What is needed here is a verbatim copy of the records that follow.

** Opening STORED DATA block **
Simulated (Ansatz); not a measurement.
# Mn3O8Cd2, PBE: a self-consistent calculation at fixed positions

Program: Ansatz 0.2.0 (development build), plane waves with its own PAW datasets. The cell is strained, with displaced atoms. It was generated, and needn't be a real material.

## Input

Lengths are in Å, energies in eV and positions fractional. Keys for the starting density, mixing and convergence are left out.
** Closing STORED DATA block **

● WORKED SOLUTION:
Simulated (Ansatz); not a measurement.
# Mn3O8Cd2, PBE: a self-consistent calculation at fixed positions

Program: Ansatz 0.2.0 (development build), plane waves with its own PAW datasets. The cell is strained, with displaced atoms. It was generated, and needn't be a real material.

## Input

Lengths are in Å, energies in eV and positions fractional. Keys for the starting density, mixing and convergence are left out.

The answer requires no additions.